• _Assigned task_:
Below are some records; reproduce every one of them exactly.

[Data listing Boundary: Start]

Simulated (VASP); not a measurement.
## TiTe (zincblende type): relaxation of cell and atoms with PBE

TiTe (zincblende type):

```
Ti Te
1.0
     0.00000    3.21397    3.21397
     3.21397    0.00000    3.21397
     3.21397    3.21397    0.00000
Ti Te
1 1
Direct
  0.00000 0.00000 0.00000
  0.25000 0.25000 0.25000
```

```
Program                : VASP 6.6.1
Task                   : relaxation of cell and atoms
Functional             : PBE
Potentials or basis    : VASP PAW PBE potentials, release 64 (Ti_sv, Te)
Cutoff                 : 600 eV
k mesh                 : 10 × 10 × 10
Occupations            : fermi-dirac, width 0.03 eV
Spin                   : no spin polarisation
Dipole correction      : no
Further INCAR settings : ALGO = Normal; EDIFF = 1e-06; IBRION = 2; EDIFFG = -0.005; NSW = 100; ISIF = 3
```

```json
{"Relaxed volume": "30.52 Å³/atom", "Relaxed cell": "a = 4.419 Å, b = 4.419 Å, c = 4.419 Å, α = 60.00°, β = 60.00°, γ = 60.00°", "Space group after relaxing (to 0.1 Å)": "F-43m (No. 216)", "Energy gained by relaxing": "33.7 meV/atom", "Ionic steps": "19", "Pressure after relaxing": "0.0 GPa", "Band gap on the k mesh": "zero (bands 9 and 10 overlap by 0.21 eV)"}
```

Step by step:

[Data listing Boundary: End]

• _Response area_:
Simulated (VASP); not a measurement.
## TiTe (zincblende type): relaxation of cell and atoms with PBE

TiTe (zincblende type):

```
Ti Te
1.0
     0.00000    3.21397    3.21397
     3.21397    0.00000    3.21397
     3.21397    3.21397    0.00000
Ti Te
1 1
Direct
  0.00000 0.00000 0.00000
  0.25000 0.25000 0.25000
```

```
Program                : VASP 6.6.1
Task                   : relaxation of cell and atoms
Functional             : PBE
Potentials or basis    : VASP PAW PBE potentials, release 64 (Ti_sv, Te)
Cutoff                 : 600 eV
k mesh                 : 10 × 10 × 10
Occupations            : fermi-dirac, width 0.03 eV
Spin                   : no spin polarisation
Dipole correction      : no
Further INCAR settings : ALGO = Normal; EDIFF = 1e-06; IBRION = 2; EDIFFG = -0.005; NSW = 100; ISIF = 3
```

```json
{"Relaxed volume": "30.52 Å³/atom", "Relaxed cell": "a = 4.419 Å, b = 4.419 Å, c = 4.419 Å, α = 60.00°, β = 60.00°, γ = 60.00°", "Space group after relaxing (to 0.1 Å)": "F-43m (No. 216)", "Energy gained by relaxing": "33.7 meV/atom", "Ionic steps": "19", "Pressure after relaxing": "0.0 GPa", "Band gap on the k mesh": "zero (bands 9 and 10 overlap by 0.21 eV)"}
```

Step by step:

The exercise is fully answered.